**WORK ORDER**
From the line with "Space group I4/mmm;" through the line with "- H–H (0.74 Å): ρ is about 1.7 e/Å³ halfway.", repeat the entries verbatim, both end lines included, and add nothing.

**EXCERPTED RECORDS**
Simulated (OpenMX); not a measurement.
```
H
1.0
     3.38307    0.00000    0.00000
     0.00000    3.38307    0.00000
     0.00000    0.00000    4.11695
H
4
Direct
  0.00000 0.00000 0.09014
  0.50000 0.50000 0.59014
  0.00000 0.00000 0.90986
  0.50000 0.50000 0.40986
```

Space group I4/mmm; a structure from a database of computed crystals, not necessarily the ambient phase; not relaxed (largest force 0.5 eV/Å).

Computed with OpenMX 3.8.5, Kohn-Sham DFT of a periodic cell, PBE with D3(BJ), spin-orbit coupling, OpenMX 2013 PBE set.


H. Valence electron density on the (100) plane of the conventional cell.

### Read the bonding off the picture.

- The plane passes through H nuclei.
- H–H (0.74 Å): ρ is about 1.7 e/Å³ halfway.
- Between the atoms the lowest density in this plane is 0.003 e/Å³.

**REPLY**
Space group I4/mmm; a structure from a database of computed crystals, not necessarily the ambient phase; not relaxed (largest force 0.5 eV/Å).

Computed with OpenMX 3.8.5, Kohn-Sham DFT of a periodic cell, PBE with D3(BJ), spin-orbit coupling, OpenMX 2013 PBE set.


H. Valence electron density on the (100) plane of the conventional cell.

### Read the bonding off the picture.

- The plane passes through H nuclei.
- H–H (0.74 Å): ρ is about 1.7 e/Å³ halfway.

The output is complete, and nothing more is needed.